REQUIRED ACTION. Nothing but the lines from the start of the records below through the line that has "-0.015 | 0.000 |" should appear, each exactly as given.

DATASET EXCERPTS.
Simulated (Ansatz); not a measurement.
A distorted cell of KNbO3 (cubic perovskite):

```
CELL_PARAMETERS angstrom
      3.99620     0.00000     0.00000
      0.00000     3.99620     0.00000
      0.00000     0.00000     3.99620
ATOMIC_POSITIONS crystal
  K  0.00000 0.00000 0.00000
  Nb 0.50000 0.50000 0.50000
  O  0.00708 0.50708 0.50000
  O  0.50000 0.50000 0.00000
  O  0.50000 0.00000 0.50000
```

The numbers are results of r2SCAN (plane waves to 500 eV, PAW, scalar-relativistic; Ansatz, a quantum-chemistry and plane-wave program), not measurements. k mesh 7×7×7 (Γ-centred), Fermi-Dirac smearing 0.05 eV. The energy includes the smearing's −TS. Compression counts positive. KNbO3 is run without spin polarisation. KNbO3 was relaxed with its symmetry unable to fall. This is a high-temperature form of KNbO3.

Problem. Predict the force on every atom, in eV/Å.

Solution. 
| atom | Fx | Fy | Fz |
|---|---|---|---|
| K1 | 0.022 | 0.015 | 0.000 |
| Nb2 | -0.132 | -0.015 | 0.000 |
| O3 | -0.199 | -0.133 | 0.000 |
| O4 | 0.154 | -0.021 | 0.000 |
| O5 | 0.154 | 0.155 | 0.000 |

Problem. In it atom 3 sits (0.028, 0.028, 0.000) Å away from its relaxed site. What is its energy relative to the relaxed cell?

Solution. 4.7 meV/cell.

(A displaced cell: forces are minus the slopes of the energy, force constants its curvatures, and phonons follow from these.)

RESPONSE BOX.
Simulated (Ansatz); not a measurement.
A distorted cell of KNbO3 (cubic perovskite):

```
CELL_PARAMETERS angstrom
      3.99620     0.00000     0.00000
      0.00000     3.99620     0.00000
      0.00000     0.00000     3.99620
ATOMIC_POSITIONS crystal
  K  0.00000 0.00000 0.00000
  Nb 0.50000 0.50000 0.50000
  O  0.00708 0.50708 0.50000
  O  0.50000 0.50000 0.00000
  O  0.50000 0.00000 0.50000
```

The numbers are results of r2SCAN (plane waves to 500 eV, PAW, scalar-relativistic; Ansatz, a quantum-chemistry and plane-wave program), not measurements. k mesh 7×7×7 (Γ-centred), Fermi-Dirac smearing 0.05 eV. The energy includes the smearing's −TS. Compression counts positive. KNbO3 is run without spin polarisation. KNbO3 was relaxed with its symmetry unable to fall. This is a high-temperature form of KNbO3.

Problem. Predict the force on every atom, in eV/Å.

Solution. 
| atom | Fx | Fy | Fz |
|---|---|---|---|
| K1 | 0.022 | 0.015 | 0.000 |
| Nb2 | -0.132 | -0.015 | 0.000 |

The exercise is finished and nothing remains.